::: Recorded data :::

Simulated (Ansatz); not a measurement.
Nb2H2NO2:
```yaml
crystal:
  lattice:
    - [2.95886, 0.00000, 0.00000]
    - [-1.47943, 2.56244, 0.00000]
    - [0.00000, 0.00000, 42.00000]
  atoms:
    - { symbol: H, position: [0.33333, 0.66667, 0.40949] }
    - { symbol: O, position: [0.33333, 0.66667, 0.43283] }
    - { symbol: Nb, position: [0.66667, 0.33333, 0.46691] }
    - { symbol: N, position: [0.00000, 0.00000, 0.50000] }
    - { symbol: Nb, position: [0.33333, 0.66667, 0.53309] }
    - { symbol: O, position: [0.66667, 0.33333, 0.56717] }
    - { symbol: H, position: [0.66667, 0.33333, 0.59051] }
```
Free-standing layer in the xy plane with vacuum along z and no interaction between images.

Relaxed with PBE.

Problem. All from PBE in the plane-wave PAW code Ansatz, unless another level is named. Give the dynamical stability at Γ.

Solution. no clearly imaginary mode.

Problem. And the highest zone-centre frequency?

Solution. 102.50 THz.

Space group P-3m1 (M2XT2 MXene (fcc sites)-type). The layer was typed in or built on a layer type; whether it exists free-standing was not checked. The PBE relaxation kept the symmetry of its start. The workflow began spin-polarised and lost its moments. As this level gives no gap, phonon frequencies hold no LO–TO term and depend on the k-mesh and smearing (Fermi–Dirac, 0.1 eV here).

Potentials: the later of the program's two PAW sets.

:::

Return exactly, and only, the lines above starting at the line that contains "Solution. 102.50 THz." and ending at the line that contains "Space group P-3m1".

Solution. 102.50 THz.

Space group P-3m1 (M2XT2 MXene (fcc sites)-type). The layer was typed in or built on a layer type; whether it exists free-standing was not checked. The PBE relaxation kept the symmetry of its start. The workflow began spin-polarised and lost its moments. As this level gives no gap, phonon frequencies hold no LO–TO term and depend on the k-mesh and smearing (Fermi–Dirac, 0.1 eV here).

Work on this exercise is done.